Task item -
Print the full listing once more, exactly as given.

______________________________

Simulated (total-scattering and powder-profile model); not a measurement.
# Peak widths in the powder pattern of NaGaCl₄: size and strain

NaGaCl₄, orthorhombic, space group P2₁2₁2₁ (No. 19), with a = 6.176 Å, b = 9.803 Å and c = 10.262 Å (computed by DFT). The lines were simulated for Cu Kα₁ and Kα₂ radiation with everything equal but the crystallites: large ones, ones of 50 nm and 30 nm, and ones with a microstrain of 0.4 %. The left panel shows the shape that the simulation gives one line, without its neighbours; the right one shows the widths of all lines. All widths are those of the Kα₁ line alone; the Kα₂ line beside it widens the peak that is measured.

______________________________

Response area -
Simulated (total-scattering and powder-profile model); not a measurement.
# Peak widths in the powder pattern of NaGaCl₄: size and strain

NaGaCl₄, orthorhombic, space group P2₁2₁2₁ (No. 19), with a = 6.176 Å, b = 9.803 Å and c = 10.262 Å (computed by DFT). The lines were simulated for Cu Kα₁ and Kα₂ radiation with everything equal but the crystallites: large ones, ones of 50 nm and 30 nm, and ones with a microstrain of 0.4 %. The left panel shows the shape that the simulation gives one line, without its neighbours; the right one shows the widths of all lines. All widths are those of the Kα₁ line alone; the Kα₂ line beside it widens the peak that is measured.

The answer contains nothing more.